::: Record excerpts :::
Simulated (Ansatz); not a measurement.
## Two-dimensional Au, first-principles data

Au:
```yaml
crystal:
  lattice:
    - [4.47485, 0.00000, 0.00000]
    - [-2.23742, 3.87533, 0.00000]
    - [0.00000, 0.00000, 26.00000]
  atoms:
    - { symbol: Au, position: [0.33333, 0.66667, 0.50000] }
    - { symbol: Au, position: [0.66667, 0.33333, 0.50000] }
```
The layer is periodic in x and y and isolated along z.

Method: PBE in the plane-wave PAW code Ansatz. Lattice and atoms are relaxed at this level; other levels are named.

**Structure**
:::

- **Task item**
Your reply should repeat the entire listing, word for word and complete.

- **Task result**
Simulated (Ansatz); not a measurement.
## Two-dimensional Au, first-principles data

Au:
```yaml
crystal:
  lattice:
    - [4.47485, 0.00000, 0.00000]
    - [-2.23742, 3.87533, 0.00000]
    - [0.00000, 0.00000, 26.00000]
  atoms:
    - { symbol: Au, position: [0.33333, 0.66667, 0.50000] }
    - { symbol: Au, position: [0.66667, 0.33333, 0.50000] }
```
The layer is periodic in x and y and isolated along z.

Method: PBE in the plane-wave PAW code Ansatz. Lattice and atoms are relaxed at this level; other levels are named.

**Structure**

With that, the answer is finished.